* [Requirement] Starting at the top of the records, output every line through the one that contains "(θ (°), log₁₀", keeping each exactly as it appears.

* [Data extracts]
+-------+
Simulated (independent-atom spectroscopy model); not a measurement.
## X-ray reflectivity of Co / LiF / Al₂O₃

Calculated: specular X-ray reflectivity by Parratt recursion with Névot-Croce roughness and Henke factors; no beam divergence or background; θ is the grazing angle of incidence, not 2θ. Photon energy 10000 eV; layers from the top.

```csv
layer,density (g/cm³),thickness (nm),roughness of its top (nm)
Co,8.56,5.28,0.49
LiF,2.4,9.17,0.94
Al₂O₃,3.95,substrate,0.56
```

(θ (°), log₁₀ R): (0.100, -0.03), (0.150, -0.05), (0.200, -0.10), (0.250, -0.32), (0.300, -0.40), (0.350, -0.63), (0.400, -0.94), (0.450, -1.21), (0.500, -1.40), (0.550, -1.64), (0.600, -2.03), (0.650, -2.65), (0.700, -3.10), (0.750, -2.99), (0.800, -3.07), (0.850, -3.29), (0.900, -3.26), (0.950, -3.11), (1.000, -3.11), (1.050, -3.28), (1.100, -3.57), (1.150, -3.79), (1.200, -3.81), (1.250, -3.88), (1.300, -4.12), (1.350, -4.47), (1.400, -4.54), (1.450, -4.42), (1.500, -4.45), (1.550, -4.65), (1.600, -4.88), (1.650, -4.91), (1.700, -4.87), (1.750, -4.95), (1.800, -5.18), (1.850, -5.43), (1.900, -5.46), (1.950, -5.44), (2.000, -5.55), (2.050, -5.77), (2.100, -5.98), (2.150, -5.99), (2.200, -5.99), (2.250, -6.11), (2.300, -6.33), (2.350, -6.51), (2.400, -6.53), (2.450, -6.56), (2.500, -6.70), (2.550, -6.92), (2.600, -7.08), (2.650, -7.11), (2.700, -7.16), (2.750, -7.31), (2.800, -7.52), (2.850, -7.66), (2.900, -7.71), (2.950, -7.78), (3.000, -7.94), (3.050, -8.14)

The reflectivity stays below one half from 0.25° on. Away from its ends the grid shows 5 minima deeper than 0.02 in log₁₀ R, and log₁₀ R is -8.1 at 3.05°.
+-------+

* [Task answer]
Simulated (independent-atom spectroscopy model); not a measurement.
## X-ray reflectivity of Co / LiF / Al₂O₃

Calculated: specular X-ray reflectivity by Parratt recursion with Névot-Croce roughness and Henke factors; no beam divergence or background; θ is the grazing angle of incidence, not 2θ. Photon energy 10000 eV; layers from the top.

```csv
layer,density (g/cm³),thickness (nm),roughness of its top (nm)
Co,8.56,5.28,0.49
LiF,2.4,9.17,0.94
Al₂O₃,3.95,substrate,0.56
```

(θ (°), log₁₀ R): (0.100, -0.03), (0.150, -0.05), (0.200, -0.10), (0.250, -0.32), (0.300, -0.40), (0.350, -0.63), (0.400, -0.94), (0.450, -1.21), (0.500, -1.40), (0.550, -1.64), (0.600, -2.03), (0.650, -2.65), (0.700, -3.10), (0.750, -2.99), (0.800, -3.07), (0.850, -3.29), (0.900, -3.26), (0.950, -3.11), (1.000, -3.11), (1.050, -3.28), (1.100, -3.57), (1.150, -3.79), (1.200, -3.81), (1.250, -3.88), (1.300, -4.12), (1.350, -4.47), (1.400, -4.54), (1.450, -4.42), (1.500, -4.45), (1.550, -4.65), (1.600, -4.88), (1.650, -4.91), (1.700, -4.87), (1.750, -4.95), (1.800, -5.18), (1.850, -5.43), (1.900, -5.46), (1.950, -5.44), (2.000, -5.55), (2.050, -5.77), (2.100, -5.98), (2.150, -5.99), (2.200, -5.99), (2.250, -6.11), (2.300, -6.33), (2.350, -6.51), (2.400, -6.53), (2.450, -6.56), (2.500, -6.70), (2.550, -6.92), (2.600, -7.08), (2.650, -7.11), (2.700, -7.16), (2.750, -7.31), (2.800, -7.52), (2.850, -7.66), (2.900, -7.71), (2.950, -7.78), (3.000, -7.94), (3.050, -8.14)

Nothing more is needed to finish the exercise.